# [Action item]
From the first line of the entries below, reproduce everything exactly through the line with "atom to H11?**", and nothing more.

# [Excerpted data]
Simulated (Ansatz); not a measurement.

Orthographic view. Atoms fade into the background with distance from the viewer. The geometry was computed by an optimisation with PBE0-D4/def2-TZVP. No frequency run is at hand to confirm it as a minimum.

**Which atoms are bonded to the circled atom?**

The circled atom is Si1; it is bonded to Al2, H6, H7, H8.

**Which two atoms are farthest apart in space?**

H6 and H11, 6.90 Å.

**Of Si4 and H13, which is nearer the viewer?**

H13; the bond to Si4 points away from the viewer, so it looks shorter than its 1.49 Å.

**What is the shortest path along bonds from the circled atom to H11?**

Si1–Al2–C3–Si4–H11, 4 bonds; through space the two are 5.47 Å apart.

# [Answer box]
Simulated (Ansatz); not a measurement.

Orthographic view. Atoms fade into the background with distance from the viewer. The geometry was computed by an optimisation with PBE0-D4/def2-TZVP. No frequency run is at hand to confirm it as a minimum.

**Which atoms are bonded to the circled atom?**

The circled atom is Si1; it is bonded to Al2, H6, H7, H8.

**Which two atoms are farthest apart in space?**

H6 and H11, 6.90 Å.

**Of Si4 and H13, which is nearer the viewer?**

H13; the bond to Si4 points away from the viewer, so it looks shorter than its 1.49 Å.

**What is the shortest path along bonds from the circled atom to H11?**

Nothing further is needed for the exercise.